● Entries shown:
>>>

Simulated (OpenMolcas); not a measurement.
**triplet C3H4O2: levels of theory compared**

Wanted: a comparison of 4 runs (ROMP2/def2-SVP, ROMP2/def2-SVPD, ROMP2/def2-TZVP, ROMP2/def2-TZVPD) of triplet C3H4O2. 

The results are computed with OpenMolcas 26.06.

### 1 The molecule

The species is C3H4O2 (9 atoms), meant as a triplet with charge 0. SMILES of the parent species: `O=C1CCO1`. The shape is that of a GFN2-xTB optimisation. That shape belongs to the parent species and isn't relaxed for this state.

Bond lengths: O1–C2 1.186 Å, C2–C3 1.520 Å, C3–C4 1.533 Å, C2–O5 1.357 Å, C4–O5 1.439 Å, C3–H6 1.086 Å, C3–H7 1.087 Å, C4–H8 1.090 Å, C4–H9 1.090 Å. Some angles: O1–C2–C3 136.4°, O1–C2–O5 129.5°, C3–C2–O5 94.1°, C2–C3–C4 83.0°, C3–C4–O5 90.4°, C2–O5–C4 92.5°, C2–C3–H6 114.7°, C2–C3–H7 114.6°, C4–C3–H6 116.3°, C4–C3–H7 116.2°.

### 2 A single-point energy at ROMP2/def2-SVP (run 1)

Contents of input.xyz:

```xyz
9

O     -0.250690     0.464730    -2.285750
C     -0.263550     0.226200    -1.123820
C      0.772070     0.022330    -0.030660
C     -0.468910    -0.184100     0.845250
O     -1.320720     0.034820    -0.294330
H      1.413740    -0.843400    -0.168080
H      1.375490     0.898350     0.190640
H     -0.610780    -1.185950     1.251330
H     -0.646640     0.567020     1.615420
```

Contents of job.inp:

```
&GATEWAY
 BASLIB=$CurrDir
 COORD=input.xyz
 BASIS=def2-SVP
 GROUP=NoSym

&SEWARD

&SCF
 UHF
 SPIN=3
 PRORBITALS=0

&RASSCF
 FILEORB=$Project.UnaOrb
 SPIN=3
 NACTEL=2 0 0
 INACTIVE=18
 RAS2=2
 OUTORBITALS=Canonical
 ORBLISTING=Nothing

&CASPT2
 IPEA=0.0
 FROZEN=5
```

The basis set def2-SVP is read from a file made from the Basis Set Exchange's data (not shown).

<<<

● Assigned task: Output the lines above exactly, but only those between the line holding "Wanted: a comparison" and the line holding "The species is", inclusive.

● Task response:
Wanted: a comparison of 4 runs (ROMP2/def2-SVP, ROMP2/def2-SVPD, ROMP2/def2-TZVP, ROMP2/def2-TZVPD) of triplet C3H4O2. 

The results are computed with OpenMolcas 26.06.

### 1 The molecule

The species is C3H4O2 (9 atoms), meant as a triplet with charge 0. SMILES of the parent species: `O=C1CCO1`. The shape is that of a GFN2-xTB optimisation. That shape belongs to the parent species and isn't relaxed for this state.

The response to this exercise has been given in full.